● **Provided data**:
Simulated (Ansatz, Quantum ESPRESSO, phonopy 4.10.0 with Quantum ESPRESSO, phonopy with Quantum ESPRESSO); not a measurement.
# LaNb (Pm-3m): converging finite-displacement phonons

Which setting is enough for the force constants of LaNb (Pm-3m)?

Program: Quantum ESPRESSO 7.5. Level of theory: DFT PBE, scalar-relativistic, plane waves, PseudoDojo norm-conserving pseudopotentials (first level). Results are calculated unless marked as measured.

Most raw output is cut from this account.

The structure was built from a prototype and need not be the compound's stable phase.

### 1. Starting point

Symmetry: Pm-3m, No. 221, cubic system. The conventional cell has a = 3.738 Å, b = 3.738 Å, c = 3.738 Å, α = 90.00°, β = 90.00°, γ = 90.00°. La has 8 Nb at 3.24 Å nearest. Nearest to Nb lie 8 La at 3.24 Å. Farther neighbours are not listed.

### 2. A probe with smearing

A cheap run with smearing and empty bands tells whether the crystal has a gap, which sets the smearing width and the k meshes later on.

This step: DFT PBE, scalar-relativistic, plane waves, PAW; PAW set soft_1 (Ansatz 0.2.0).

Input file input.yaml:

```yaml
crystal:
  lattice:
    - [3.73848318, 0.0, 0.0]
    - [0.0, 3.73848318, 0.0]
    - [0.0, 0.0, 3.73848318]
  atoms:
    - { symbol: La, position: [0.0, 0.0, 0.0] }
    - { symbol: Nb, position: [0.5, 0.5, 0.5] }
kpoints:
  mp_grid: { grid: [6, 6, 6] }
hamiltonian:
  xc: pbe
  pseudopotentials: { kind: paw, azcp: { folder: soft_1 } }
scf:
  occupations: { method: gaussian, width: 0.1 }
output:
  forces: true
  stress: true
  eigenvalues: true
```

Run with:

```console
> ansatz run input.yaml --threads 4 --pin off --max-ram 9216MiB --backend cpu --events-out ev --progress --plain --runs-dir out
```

● **Assignment**:
Begin at the first line of the material above. Transcribe each line exactly, ending with the line that contains "Which setting is".

● **Response area**:
Simulated (Ansatz, Quantum ESPRESSO, phonopy 4.10.0 with Quantum ESPRESSO, phonopy with Quantum ESPRESSO); not a measurement.
# LaNb (Pm-3m): converging finite-displacement phonons

Which setting is enough for the force constants of LaNb (Pm-3m)?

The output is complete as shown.